Segment Open

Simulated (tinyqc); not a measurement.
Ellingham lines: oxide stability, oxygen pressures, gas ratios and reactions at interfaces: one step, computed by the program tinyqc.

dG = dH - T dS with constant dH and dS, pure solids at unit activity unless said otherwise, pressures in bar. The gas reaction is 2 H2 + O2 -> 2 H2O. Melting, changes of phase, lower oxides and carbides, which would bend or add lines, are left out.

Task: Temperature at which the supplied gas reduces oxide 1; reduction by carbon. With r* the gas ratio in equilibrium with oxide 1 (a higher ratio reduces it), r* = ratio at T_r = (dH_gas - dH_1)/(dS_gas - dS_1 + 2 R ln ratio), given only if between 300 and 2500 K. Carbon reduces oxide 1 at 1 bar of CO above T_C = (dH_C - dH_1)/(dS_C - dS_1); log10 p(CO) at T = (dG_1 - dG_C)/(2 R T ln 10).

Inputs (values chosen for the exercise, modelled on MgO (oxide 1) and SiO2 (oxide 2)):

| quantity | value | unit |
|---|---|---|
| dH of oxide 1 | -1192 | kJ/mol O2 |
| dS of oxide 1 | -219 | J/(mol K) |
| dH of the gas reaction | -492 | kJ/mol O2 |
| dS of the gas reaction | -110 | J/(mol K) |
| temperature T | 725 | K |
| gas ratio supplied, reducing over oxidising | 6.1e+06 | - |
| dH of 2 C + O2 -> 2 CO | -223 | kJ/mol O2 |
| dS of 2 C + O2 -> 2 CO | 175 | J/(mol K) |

Segment Closed

Your output should be the listing's lines, exact and complete, from its first line to the line that contains "-223 | kJ/mol O2 |", inclusive.

Exercise solution:
Simulated (tinyqc); not a measurement.
Ellingham lines: oxide stability, oxygen pressures, gas ratios and reactions at interfaces: one step, computed by the program tinyqc.

dG = dH - T dS with constant dH and dS, pure solids at unit activity unless said otherwise, pressures in bar. The gas reaction is 2 H2 + O2 -> 2 H2O. Melting, changes of phase, lower oxides and carbides, which would bend or add lines, are left out.

Task: Temperature at which the supplied gas reduces oxide 1; reduction by carbon. With r* the gas ratio in equilibrium with oxide 1 (a higher ratio reduces it), r* = ratio at T_r = (dH_gas - dH_1)/(dS_gas - dS_1 + 2 R ln ratio), given only if between 300 and 2500 K. Carbon reduces oxide 1 at 1 bar of CO above T_C = (dH_C - dH_1)/(dS_C - dS_1); log10 p(CO) at T = (dG_1 - dG_C)/(2 R T ln 10).

Inputs (values chosen for the exercise, modelled on MgO (oxide 1) and SiO2 (oxide 2)):

| quantity | value | unit |
|---|---|---|
| dH of oxide 1 | -1192 | kJ/mol O2 |
| dS of oxide 1 | -219 | J/(mol K) |
| dH of the gas reaction | -492 | kJ/mol O2 |
| dS of the gas reaction | -110 | J/(mol K) |
| temperature T | 725 | K |
| gas ratio supplied, reducing over oxidising | 6.1e+06 | - |
| dH of 2 C + O2 -> 2 CO | -223 | kJ/mol O2 |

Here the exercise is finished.